----- EXTRACTED INFORMATION
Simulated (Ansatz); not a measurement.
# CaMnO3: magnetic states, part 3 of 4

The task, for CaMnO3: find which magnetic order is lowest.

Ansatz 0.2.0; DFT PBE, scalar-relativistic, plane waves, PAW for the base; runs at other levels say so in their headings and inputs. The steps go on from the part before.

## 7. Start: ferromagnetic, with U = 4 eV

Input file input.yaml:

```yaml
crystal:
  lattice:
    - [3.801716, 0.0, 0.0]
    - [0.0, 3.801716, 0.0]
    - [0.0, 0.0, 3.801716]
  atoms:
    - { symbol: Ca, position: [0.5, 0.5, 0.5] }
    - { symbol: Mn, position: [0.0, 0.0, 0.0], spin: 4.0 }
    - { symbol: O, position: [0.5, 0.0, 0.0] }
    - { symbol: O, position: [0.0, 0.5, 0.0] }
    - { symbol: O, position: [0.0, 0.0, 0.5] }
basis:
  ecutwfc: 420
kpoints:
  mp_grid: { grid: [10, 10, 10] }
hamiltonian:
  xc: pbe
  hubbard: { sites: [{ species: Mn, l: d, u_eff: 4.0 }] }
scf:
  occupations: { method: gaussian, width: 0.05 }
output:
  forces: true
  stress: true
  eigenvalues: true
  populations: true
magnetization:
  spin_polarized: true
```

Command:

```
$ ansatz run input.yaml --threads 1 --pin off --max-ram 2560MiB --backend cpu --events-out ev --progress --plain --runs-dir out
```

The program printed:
----------

**REQUIRED ACTION**
Your task is to reproduce the entries exactly, starting at the first line and ending with the line containing "Ansatz 0.2.0; DFT".

**ANSWER SECTION**
Simulated (Ansatz); not a measurement.
# CaMnO3: magnetic states, part 3 of 4

The task, for CaMnO3: find which magnetic order is lowest.

Ansatz 0.2.0; DFT PBE, scalar-relativistic, plane waves, PAW for the base; runs at other levels say so in their headings and inputs. The steps go on from the part before.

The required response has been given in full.